ASSIGNED TASK: Each record must be printed again exactly as given.

GIVEN ENTRIES:
......

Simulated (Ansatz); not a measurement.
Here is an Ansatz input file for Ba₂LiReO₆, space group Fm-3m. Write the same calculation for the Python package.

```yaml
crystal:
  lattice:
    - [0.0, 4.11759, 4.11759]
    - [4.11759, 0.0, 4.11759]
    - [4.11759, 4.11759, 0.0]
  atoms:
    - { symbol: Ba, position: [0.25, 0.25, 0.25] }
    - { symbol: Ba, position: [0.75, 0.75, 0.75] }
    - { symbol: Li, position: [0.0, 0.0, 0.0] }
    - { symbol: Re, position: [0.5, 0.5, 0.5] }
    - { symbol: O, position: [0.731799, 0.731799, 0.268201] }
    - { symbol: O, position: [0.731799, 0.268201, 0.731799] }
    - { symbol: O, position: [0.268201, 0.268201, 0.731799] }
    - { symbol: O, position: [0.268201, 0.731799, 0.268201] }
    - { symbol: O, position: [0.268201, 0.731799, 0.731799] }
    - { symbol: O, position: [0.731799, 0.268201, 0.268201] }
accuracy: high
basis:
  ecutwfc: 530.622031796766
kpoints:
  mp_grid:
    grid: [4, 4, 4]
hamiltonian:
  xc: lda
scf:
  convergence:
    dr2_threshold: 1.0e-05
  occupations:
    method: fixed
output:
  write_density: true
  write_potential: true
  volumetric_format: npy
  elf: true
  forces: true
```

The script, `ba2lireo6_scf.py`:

......

TASK RESULT:
Simulated (Ansatz); not a measurement.
Here is an Ansatz input file for Ba₂LiReO₆, space group Fm-3m. Write the same calculation for the Python package.

```yaml
crystal:
  lattice:
    - [0.0, 4.11759, 4.11759]
    - [4.11759, 0.0, 4.11759]
    - [4.11759, 4.11759, 0.0]
  atoms:
    - { symbol: Ba, position: [0.25, 0.25, 0.25] }
    - { symbol: Ba, position: [0.75, 0.75, 0.75] }
    - { symbol: Li, position: [0.0, 0.0, 0.0] }
    - { symbol: Re, position: [0.5, 0.5, 0.5] }
    - { symbol: O, position: [0.731799, 0.731799, 0.268201] }
    - { symbol: O, position: [0.731799, 0.268201, 0.731799] }
    - { symbol: O, position: [0.268201, 0.268201, 0.731799] }
    - { symbol: O, position: [0.268201, 0.731799, 0.268201] }
    - { symbol: O, position: [0.268201, 0.731799, 0.731799] }
    - { symbol: O, position: [0.731799, 0.268201, 0.268201] }
accuracy: high
basis:
  ecutwfc: 530.622031796766
kpoints:
  mp_grid:
    grid: [4, 4, 4]
hamiltonian:
  xc: lda
scf:
  convergence:
    dr2_threshold: 1.0e-05
  occupations:
    method: fixed
output:
  write_density: true
  write_potential: true
  volumetric_format: npy
  elf: true
  forces: true
```

The script, `ba2lireo6_scf.py`:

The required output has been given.